········
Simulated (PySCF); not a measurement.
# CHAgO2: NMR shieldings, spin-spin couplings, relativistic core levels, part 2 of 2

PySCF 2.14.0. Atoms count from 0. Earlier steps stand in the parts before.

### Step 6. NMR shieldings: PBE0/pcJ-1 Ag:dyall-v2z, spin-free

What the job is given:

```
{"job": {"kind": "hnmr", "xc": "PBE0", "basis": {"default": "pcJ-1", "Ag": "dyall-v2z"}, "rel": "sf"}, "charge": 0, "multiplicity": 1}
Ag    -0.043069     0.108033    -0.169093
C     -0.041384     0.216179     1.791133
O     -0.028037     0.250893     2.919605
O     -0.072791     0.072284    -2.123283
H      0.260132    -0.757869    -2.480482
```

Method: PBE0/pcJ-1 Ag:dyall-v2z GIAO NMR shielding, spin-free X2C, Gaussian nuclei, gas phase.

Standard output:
········

ASSIGNED TASK: Each record should be given again exactly as it reads.

ANSWER SPACE:
Simulated (PySCF); not a measurement.
# CHAgO2: NMR shieldings, spin-spin couplings, relativistic core levels, part 2 of 2

PySCF 2.14.0. Atoms count from 0. Earlier steps stand in the parts before.

### Step 6. NMR shieldings: PBE0/pcJ-1 Ag:dyall-v2z, spin-free

What the job is given:

```
{"job": {"kind": "hnmr", "xc": "PBE0", "basis": {"default": "pcJ-1", "Ag": "dyall-v2z"}, "rel": "sf"}, "charge": 0, "multiplicity": 1}
Ag    -0.043069     0.108033    -0.169093
C     -0.041384     0.216179     1.791133
O     -0.028037     0.250893     2.919605
O     -0.072791     0.072284    -2.123283
H      0.260132    -0.757869    -2.480482
```

Method: PBE0/pcJ-1 Ag:dyall-v2z GIAO NMR shielding, spin-free X2C, Gaussian nuclei, gas phase.

Standard output:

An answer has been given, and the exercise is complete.